Data excerpts.
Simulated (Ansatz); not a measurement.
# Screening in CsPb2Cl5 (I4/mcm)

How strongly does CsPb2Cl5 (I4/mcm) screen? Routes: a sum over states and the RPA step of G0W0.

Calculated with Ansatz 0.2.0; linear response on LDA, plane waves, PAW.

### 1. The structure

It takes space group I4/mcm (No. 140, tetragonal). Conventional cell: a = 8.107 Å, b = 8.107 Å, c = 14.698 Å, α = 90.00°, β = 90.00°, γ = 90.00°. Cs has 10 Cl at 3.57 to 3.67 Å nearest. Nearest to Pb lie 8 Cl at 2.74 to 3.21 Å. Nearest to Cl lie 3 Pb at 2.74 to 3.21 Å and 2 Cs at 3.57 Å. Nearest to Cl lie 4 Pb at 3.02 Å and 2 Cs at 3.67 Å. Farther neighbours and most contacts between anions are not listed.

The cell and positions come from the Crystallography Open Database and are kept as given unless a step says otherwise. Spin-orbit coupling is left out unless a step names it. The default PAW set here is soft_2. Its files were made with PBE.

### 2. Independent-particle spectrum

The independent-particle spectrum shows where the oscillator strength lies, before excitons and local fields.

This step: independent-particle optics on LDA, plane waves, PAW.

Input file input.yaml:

Required action. The answer should consist solely of the lines from the first line above through the one with "### 1. The structure", both included, repeated exactly.

Task solution.
Simulated (Ansatz); not a measurement.
# Screening in CsPb2Cl5 (I4/mcm)

How strongly does CsPb2Cl5 (I4/mcm) screen? Routes: a sum over states and the RPA step of G0W0.

Calculated with Ansatz 0.2.0; linear response on LDA, plane waves, PAW.

### 1. The structure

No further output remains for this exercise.